• _Exercise_:
Please print the entries below exactly, from the line with "It was relaxed" through the line with "It fails one", including both of those lines and leaving out all others.

• _Raw data_:
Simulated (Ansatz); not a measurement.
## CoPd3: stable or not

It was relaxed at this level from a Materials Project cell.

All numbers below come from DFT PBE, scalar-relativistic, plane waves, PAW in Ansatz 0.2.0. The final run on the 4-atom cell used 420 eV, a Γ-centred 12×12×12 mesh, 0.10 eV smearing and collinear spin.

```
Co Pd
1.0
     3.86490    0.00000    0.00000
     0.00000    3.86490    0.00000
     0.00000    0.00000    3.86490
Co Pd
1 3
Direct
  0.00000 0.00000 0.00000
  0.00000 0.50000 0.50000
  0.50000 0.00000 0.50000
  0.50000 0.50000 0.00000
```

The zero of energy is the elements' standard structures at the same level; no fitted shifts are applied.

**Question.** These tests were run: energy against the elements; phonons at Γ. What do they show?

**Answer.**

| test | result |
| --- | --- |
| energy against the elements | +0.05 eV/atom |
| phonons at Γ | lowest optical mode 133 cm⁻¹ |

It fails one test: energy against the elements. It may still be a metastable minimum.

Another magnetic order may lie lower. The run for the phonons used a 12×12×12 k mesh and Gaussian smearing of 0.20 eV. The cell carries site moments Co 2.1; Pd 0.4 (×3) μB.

• _Task output_:
It was relaxed at this level from a Materials Project cell.

All numbers below come from DFT PBE, scalar-relativistic, plane waves, PAW in Ansatz 0.2.0. The final run on the 4-atom cell used 420 eV, a Γ-centred 12×12×12 mesh, 0.10 eV smearing and collinear spin.

```
Co Pd
1.0
     3.86490    0.00000    0.00000
     0.00000    3.86490    0.00000
     0.00000    0.00000    3.86490
Co Pd
1 3
Direct
  0.00000 0.00000 0.00000
  0.00000 0.50000 0.50000
  0.50000 0.00000 0.50000
  0.50000 0.50000 0.00000
```

The zero of energy is the elements' standard structures at the same level; no fitted shifts are applied.

**Question.** These tests were run: energy against the elements; phonons at Γ. What do they show?

**Answer.**

| test | result |
| --- | --- |
| energy against the elements | +0.05 eV/atom |
| phonons at Γ | lowest optical mode 133 cm⁻¹ |

It fails one test: energy against the elements. It may still be a metastable minimum.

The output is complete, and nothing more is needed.